ASSIGNMENT: Give back an exact copy of the lines in the records below, from the line that has "- total energy: −5411.5327 hartree" through the line that has "is odd here**", and nothing besides.

RECORDED DATA:
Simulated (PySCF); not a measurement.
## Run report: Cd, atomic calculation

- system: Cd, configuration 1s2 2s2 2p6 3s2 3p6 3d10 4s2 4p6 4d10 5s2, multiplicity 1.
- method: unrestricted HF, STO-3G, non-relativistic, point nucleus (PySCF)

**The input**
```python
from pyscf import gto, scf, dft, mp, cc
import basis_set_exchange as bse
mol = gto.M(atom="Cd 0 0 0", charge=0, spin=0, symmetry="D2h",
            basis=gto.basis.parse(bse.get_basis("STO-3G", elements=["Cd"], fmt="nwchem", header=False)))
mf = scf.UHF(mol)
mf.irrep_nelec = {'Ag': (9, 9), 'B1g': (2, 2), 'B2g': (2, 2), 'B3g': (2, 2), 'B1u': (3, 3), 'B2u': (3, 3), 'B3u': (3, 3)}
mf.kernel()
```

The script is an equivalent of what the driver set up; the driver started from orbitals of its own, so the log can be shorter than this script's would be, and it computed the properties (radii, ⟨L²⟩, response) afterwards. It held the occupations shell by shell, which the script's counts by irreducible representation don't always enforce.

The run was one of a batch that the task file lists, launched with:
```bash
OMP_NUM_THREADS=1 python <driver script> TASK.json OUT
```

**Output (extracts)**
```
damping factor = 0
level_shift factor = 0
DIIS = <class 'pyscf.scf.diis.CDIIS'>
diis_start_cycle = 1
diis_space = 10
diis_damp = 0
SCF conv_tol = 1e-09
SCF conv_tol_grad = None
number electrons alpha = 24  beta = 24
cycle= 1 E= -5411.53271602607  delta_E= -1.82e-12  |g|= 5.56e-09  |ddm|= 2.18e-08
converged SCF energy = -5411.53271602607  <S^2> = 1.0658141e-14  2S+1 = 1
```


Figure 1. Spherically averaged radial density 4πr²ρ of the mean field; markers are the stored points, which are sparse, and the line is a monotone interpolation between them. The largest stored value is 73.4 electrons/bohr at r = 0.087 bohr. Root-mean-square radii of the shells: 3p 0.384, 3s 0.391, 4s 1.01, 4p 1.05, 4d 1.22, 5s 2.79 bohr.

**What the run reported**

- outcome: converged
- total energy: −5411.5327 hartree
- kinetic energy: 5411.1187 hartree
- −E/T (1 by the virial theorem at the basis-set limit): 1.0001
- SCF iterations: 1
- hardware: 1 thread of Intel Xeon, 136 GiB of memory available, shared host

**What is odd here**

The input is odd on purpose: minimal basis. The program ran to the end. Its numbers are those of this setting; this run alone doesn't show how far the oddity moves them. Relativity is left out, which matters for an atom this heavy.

TASK ANSWER:
- total energy: −5411.5327 hartree
- kinetic energy: 5411.1187 hartree
- −E/T (1 by the virial theorem at the basis-set limit): 1.0001
- SCF iterations: 1
- hardware: 1 thread of Intel Xeon, 136 GiB of memory available, shared host

**What is odd here**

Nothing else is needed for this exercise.